= Given information =
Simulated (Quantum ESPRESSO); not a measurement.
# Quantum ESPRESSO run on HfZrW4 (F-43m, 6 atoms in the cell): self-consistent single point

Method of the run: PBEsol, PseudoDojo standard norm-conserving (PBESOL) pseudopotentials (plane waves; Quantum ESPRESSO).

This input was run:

= Work instruction =
Would you repeat each of the records above exactly?

= Exercise response =
Simulated (Quantum ESPRESSO); not a measurement.
# Quantum ESPRESSO run on HfZrW4 (F-43m, 6 atoms in the cell): self-consistent single point

Method of the run: PBEsol, PseudoDojo standard norm-conserving (PBESOL) pseudopotentials (plane waves; Quantum ESPRESSO).

This input was run:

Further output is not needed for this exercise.